# Recorded information
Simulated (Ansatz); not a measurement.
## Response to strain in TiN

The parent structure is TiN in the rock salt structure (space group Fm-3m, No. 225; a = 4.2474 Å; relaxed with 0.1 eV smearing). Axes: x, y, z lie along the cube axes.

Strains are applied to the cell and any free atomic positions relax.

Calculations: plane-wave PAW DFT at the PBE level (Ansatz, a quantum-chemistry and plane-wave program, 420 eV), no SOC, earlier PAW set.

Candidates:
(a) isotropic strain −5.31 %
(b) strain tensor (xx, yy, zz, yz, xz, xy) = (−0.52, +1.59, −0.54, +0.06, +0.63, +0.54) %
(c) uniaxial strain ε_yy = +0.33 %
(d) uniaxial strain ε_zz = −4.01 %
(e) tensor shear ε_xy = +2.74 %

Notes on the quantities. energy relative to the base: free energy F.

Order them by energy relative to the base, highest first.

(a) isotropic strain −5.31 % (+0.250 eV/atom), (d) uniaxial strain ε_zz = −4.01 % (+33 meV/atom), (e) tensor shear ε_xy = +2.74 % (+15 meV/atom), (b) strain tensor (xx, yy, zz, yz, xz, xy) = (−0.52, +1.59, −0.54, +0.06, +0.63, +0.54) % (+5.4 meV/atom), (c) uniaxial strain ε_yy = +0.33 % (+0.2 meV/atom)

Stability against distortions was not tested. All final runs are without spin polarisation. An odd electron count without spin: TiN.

# Action item
From the first line of the data above to the line containing "The parent structure", repeat everything exactly and add nothing.

# Task solution
Simulated (Ansatz); not a measurement.
## Response to strain in TiN

The parent structure is TiN in the rock salt structure (space group Fm-3m, No. 225; a = 4.2474 Å; relaxed with 0.1 eV smearing). Axes: x, y, z lie along the cube axes.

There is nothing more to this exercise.